*EXTRACTED DATA:*
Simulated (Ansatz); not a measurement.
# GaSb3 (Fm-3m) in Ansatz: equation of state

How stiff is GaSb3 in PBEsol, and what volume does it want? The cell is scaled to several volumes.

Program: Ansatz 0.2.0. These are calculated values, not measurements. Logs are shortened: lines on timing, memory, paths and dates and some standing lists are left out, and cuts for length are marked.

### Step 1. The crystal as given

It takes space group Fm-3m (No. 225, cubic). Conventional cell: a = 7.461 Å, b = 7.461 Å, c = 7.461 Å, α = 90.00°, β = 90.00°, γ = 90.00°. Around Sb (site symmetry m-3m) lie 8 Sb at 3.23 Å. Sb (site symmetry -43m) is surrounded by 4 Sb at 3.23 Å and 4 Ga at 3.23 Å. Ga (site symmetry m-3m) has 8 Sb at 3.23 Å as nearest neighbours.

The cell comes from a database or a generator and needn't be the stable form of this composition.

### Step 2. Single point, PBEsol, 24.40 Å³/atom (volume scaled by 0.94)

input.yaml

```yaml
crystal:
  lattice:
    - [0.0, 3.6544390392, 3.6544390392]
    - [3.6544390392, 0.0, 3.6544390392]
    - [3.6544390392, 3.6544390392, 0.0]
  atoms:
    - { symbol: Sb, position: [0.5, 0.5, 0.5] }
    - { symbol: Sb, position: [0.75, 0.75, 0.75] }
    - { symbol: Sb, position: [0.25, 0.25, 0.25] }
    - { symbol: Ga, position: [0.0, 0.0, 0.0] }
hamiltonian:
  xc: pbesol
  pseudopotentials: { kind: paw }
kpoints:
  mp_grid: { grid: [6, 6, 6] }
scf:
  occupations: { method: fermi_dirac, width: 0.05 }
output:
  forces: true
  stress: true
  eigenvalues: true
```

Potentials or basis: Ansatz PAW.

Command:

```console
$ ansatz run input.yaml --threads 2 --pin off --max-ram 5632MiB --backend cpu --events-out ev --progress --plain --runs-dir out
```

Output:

*WORK INSTRUCTION:* The required answer is the run of lines above, starting at the line with "# GaSb3 (Fm-3m) in Ansatz: equation of state" and ending at the line with "How stiff is", reproduced exactly with both ends.

*RESPONSE:*
# GaSb3 (Fm-3m) in Ansatz: equation of state

How stiff is GaSb3 in PBEsol, and what volume does it want? The cell is scaled to several volumes.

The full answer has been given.